■ ■ ■ ■ ■

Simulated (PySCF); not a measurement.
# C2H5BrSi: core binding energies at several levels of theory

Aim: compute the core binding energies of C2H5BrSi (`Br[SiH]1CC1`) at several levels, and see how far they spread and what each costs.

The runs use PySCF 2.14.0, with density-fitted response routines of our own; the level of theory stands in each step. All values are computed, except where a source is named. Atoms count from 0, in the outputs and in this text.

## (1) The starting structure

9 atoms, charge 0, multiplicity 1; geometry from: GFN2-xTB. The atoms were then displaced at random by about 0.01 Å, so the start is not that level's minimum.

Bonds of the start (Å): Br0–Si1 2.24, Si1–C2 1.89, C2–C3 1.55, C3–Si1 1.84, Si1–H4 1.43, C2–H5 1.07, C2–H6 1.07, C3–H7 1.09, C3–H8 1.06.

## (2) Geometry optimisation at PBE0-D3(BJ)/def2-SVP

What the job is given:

■ ■ ■ ■ ■

• [WORK REQUEST]:
Retype the listing above in full, with no alterations.

• [ANSWER SECTION]:
Simulated (PySCF); not a measurement.
# C2H5BrSi: core binding energies at several levels of theory

Aim: compute the core binding energies of C2H5BrSi (`Br[SiH]1CC1`) at several levels, and see how far they spread and what each costs.

The runs use PySCF 2.14.0, with density-fitted response routines of our own; the level of theory stands in each step. All values are computed, except where a source is named. Atoms count from 0, in the outputs and in this text.

## (1) The starting structure

9 atoms, charge 0, multiplicity 1; geometry from: GFN2-xTB. The atoms were then displaced at random by about 0.01 Å, so the start is not that level's minimum.

Bonds of the start (Å): Br0–Si1 2.24, Si1–C2 1.89, C2–C3 1.55, C3–Si1 1.84, Si1–H4 1.43, C2–H5 1.07, C2–H6 1.07, C3–H7 1.09, C3–H8 1.06.

## (2) Geometry optimisation at PBE0-D3(BJ)/def2-SVP

What the job is given:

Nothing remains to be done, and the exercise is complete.